The whole listing should be retyped exactly as it appears.

::::

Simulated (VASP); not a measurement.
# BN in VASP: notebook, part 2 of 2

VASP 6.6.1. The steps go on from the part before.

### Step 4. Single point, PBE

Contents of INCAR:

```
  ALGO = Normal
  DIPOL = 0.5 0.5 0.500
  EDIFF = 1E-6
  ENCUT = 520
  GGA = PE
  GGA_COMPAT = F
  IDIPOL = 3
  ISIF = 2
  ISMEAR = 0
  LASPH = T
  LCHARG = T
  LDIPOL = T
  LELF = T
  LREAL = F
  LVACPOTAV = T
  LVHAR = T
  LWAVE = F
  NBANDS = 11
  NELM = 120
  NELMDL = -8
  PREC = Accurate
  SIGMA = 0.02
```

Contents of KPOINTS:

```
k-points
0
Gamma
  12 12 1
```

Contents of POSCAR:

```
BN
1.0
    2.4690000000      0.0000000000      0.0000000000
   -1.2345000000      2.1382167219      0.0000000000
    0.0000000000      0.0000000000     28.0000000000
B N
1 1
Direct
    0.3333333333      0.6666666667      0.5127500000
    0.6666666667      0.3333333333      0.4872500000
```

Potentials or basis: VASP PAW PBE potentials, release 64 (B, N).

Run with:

::::

-- Task response --
Simulated (VASP); not a measurement.
# BN in VASP: notebook, part 2 of 2

VASP 6.6.1. The steps go on from the part before.

### Step 4. Single point, PBE

Contents of INCAR:

```
  ALGO = Normal
  DIPOL = 0.5 0.5 0.500
  EDIFF = 1E-6
  ENCUT = 520
  GGA = PE
  GGA_COMPAT = F
  IDIPOL = 3
  ISIF = 2
  ISMEAR = 0
  LASPH = T
  LCHARG = T
  LDIPOL = T
  LELF = T
  LREAL = F
  LVACPOTAV = T
  LVHAR = T
  LWAVE = F
  NBANDS = 11
  NELM = 120
  NELMDL = -8
  PREC = Accurate
  SIGMA = 0.02
```

Contents of KPOINTS:

```
k-points
0
Gamma
  12 12 1
```

Contents of POSCAR:

```
BN
1.0
    2.4690000000      0.0000000000      0.0000000000
   -1.2345000000      2.1382167219      0.0000000000
    0.0000000000      0.0000000000     28.0000000000
B N
1 1
Direct
    0.3333333333      0.6666666667      0.5127500000
    0.6666666667      0.3333333333      0.4872500000
```

Potentials or basis: VASP PAW PBE potentials, release 64 (B, N).

Run with:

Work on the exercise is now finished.